Write out every entry again exactly as it stands.

----- Extracted information -----

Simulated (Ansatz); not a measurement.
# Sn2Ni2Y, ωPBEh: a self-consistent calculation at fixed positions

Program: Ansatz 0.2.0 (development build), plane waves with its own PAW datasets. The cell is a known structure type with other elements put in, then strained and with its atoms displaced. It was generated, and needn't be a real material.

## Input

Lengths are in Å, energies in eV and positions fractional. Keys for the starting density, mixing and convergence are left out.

-----

:: Task solution ::
Simulated (Ansatz); not a measurement.
# Sn2Ni2Y, ωPBEh: a self-consistent calculation at fixed positions

Program: Ansatz 0.2.0 (development build), plane waves with its own PAW datasets. The cell is a known structure type with other elements put in, then strained and with its atoms displaced. It was generated, and needn't be a real material.

## Input

Lengths are in Å, energies in eV and positions fractional. Keys for the starting density, mixing and convergence are left out.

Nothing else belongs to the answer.